:: Assignment ::
Make an exact copy of every entry, from the first line to the last.

═══ Extracted material ═══
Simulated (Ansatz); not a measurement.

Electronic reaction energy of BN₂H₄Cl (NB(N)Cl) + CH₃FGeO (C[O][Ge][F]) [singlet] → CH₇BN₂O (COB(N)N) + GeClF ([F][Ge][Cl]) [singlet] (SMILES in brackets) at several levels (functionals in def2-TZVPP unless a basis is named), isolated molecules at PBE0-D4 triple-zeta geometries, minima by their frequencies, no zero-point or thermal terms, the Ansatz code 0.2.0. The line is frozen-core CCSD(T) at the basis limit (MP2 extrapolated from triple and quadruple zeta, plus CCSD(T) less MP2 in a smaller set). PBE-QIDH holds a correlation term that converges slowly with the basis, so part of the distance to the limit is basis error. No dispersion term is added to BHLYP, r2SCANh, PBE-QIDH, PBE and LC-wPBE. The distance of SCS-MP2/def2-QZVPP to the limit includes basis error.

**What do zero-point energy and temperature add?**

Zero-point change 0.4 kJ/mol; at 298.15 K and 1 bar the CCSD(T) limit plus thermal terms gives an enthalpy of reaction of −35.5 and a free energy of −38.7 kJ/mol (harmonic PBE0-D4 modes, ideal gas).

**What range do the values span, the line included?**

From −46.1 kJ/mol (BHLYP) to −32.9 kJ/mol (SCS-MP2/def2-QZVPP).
═══

:: Solution ::
Simulated (Ansatz); not a measurement.

Electronic reaction energy of BN₂H₄Cl (NB(N)Cl) + CH₃FGeO (C[O][Ge][F]) [singlet] → CH₇BN₂O (COB(N)N) + GeClF ([F][Ge][Cl]) [singlet] (SMILES in brackets) at several levels (functionals in def2-TZVPP unless a basis is named), isolated molecules at PBE0-D4 triple-zeta geometries, minima by their frequencies, no zero-point or thermal terms, the Ansatz code 0.2.0. The line is frozen-core CCSD(T) at the basis limit (MP2 extrapolated from triple and quadruple zeta, plus CCSD(T) less MP2 in a smaller set). PBE-QIDH holds a correlation term that converges slowly with the basis, so part of the distance to the limit is basis error. No dispersion term is added to BHLYP, r2SCANh, PBE-QIDH, PBE and LC-wPBE. The distance of SCS-MP2/def2-QZVPP to the limit includes basis error.

**What do zero-point energy and temperature add?**

Zero-point change 0.4 kJ/mol; at 298.15 K and 1 bar the CCSD(T) limit plus thermal terms gives an enthalpy of reaction of −35.5 and a free energy of −38.7 kJ/mol (harmonic PBE0-D4 modes, ideal gas).

**What range do the values span, the line included?**

From −46.1 kJ/mol (BHLYP) to −32.9 kJ/mol (SCS-MP2/def2-QZVPP).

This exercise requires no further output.